[Activity] Return all of the lines below exactly as they are.

[Information supplied]
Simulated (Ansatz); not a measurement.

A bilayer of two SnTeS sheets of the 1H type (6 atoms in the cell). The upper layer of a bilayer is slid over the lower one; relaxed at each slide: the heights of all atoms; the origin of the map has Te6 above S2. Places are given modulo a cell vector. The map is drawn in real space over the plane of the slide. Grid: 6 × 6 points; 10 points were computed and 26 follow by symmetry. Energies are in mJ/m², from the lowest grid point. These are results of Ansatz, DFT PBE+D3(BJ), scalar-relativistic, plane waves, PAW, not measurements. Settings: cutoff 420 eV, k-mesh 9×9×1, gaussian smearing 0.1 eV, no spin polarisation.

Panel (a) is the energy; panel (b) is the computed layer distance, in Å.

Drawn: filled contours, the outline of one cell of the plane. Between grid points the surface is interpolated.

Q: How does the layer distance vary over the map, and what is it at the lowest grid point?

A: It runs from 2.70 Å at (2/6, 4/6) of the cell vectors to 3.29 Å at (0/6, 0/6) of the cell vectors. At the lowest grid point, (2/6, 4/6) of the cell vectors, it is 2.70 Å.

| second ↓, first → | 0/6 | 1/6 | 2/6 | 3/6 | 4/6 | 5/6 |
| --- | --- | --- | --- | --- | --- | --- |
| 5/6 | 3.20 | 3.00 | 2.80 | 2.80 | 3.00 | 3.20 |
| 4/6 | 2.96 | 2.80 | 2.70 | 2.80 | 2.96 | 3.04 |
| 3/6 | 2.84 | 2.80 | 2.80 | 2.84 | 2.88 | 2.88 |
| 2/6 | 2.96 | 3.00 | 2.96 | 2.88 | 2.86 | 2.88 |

[Solution]
Simulated (Ansatz); not a measurement.

A bilayer of two SnTeS sheets of the 1H type (6 atoms in the cell). The upper layer of a bilayer is slid over the lower one; relaxed at each slide: the heights of all atoms; the origin of the map has Te6 above S2. Places are given modulo a cell vector. The map is drawn in real space over the plane of the slide. Grid: 6 × 6 points; 10 points were computed and 26 follow by symmetry. Energies are in mJ/m², from the lowest grid point. These are results of Ansatz, DFT PBE+D3(BJ), scalar-relativistic, plane waves, PAW, not measurements. Settings: cutoff 420 eV, k-mesh 9×9×1, gaussian smearing 0.1 eV, no spin polarisation.

Panel (a) is the energy; panel (b) is the computed layer distance, in Å.

Drawn: filled contours, the outline of one cell of the plane. Between grid points the surface is interpolated.

Q: How does the layer distance vary over the map, and what is it at the lowest grid point?

A: It runs from 2.70 Å at (2/6, 4/6) of the cell vectors to 3.29 Å at (0/6, 0/6) of the cell vectors. At the lowest grid point, (2/6, 4/6) of the cell vectors, it is 2.70 Å.

| second ↓, first → | 0/6 | 1/6 | 2/6 | 3/6 | 4/6 | 5/6 |
| --- | --- | --- | --- | --- | --- | --- |
| 5/6 | 3.20 | 3.00 | 2.80 | 2.80 | 3.00 | 3.20 |
| 4/6 | 2.96 | 2.80 | 2.70 | 2.80 | 2.96 | 3.04 |
| 3/6 | 2.84 | 2.80 | 2.80 | 2.84 | 2.88 | 2.88 |
| 2/6 | 2.96 | 3.00 | 2.96 | 2.88 | 2.86 | 2.88 |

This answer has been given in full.